Dataset records
↓↓↓

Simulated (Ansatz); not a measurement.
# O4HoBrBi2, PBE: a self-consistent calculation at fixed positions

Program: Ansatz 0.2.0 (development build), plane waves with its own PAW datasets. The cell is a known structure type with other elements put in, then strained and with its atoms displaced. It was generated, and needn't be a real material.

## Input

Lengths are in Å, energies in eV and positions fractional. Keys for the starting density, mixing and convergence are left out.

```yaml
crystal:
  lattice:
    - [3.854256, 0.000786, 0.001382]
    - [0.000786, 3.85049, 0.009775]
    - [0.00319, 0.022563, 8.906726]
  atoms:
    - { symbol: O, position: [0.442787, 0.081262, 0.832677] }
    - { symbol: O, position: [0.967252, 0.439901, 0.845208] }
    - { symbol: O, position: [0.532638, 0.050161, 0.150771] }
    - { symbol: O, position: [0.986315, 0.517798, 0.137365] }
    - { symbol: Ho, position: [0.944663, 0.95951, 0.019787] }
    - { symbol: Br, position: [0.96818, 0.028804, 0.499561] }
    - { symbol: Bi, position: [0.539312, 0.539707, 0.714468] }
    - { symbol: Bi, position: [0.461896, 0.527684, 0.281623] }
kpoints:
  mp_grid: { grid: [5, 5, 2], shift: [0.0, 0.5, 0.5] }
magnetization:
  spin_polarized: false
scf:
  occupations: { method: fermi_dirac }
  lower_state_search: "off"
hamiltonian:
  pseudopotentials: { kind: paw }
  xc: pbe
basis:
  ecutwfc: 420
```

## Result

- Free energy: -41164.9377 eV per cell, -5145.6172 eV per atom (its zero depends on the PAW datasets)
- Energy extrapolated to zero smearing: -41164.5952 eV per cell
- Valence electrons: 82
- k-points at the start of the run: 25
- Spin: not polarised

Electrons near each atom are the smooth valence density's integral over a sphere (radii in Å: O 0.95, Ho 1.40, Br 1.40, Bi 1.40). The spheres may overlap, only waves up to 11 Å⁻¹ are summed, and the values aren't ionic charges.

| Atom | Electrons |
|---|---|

↑↑↑

Required action
Take the stretch of lines above from the one containing "- k-points at the start of the run: 25" through the one containing "Atom | Electrons |" and repeat it exactly, adding no other line.

Exercise result
- k-points at the start of the run: 25
- Spin: not polarised

Electrons near each atom are the smooth valence density's integral over a sphere (radii in Å: O 0.95, Ho 1.40, Br 1.40, Bi 1.40). The spheres may overlap, only waves up to 11 Å⁻¹ are summed, and the values aren't ionic charges.

| Atom | Electrons |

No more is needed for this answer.